Action item:
Your task is to quote the records from their first line through the line containing "## Step 2: Relaxation", with nothing added or left out.

Records supplied:
⁂
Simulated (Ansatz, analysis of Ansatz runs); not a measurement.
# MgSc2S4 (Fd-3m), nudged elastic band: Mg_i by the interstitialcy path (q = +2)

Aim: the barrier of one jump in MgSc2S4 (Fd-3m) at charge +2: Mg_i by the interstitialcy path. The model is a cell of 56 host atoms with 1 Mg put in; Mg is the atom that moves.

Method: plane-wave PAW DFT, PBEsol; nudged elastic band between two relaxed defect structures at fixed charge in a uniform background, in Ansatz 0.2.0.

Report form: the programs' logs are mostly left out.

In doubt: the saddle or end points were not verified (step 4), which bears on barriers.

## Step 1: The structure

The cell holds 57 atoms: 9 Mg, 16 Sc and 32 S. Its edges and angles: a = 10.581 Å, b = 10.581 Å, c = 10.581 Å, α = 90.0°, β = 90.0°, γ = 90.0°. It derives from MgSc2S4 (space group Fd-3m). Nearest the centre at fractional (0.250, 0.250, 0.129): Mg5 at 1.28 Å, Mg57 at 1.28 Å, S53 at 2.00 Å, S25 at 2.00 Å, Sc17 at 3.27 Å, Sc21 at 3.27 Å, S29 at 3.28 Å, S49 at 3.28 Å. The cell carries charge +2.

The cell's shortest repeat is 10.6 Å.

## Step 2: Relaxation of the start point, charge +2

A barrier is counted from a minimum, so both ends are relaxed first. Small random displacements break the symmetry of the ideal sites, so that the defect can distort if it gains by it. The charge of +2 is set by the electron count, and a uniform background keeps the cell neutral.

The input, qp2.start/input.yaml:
⁂

Written response:
Simulated (Ansatz, analysis of Ansatz runs); not a measurement.
# MgSc2S4 (Fd-3m), nudged elastic band: Mg_i by the interstitialcy path (q = +2)

Aim: the barrier of one jump in MgSc2S4 (Fd-3m) at charge +2: Mg_i by the interstitialcy path. The model is a cell of 56 host atoms with 1 Mg put in; Mg is the atom that moves.

Method: plane-wave PAW DFT, PBEsol; nudged elastic band between two relaxed defect structures at fixed charge in a uniform background, in Ansatz 0.2.0.

Report form: the programs' logs are mostly left out.

In doubt: the saddle or end points were not verified (step 4), which bears on barriers.

## Step 1: The structure

The cell holds 57 atoms: 9 Mg, 16 Sc and 32 S. Its edges and angles: a = 10.581 Å, b = 10.581 Å, c = 10.581 Å, α = 90.0°, β = 90.0°, γ = 90.0°. It derives from MgSc2S4 (space group Fd-3m). Nearest the centre at fractional (0.250, 0.250, 0.129): Mg5 at 1.28 Å, Mg57 at 1.28 Å, S53 at 2.00 Å, S25 at 2.00 Å, Sc17 at 3.27 Å, Sc21 at 3.27 Å, S29 at 3.28 Å, S49 at 3.28 Å. The cell carries charge +2.

The cell's shortest repeat is 10.6 Å.

## Step 2: Relaxation of the start point, charge +2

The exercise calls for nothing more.